→ RECORD EXTRACTS:
-.-.-

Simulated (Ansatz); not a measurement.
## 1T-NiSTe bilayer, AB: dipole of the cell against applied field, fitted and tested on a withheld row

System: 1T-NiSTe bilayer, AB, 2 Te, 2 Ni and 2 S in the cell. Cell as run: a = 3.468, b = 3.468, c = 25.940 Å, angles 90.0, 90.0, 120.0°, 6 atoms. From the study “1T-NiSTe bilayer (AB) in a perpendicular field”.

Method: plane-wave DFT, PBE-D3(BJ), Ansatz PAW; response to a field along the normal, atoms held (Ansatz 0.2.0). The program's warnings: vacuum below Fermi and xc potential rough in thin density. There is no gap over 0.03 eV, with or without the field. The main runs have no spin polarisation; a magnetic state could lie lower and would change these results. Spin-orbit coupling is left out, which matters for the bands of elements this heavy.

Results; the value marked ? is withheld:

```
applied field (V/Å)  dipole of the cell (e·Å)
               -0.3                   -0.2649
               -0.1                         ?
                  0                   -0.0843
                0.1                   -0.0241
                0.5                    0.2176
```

-.-.-

→ ACTION ITEM:
An exact copy of the data is needed, running from its first line through the line that holds "System: 1T-NiSTe bilayer, AB, 2", and nothing beyond that.

→ RESPONSE AREA:
Simulated (Ansatz); not a measurement.
## 1T-NiSTe bilayer, AB: dipole of the cell against applied field, fitted and tested on a withheld row

System: 1T-NiSTe bilayer, AB, 2 Te, 2 Ni and 2 S in the cell. Cell as run: a = 3.468, b = 3.468, c = 25.940 Å, angles 90.0, 90.0, 120.0°, 6 atoms. From the study “1T-NiSTe bilayer (AB) in a perpendicular field”.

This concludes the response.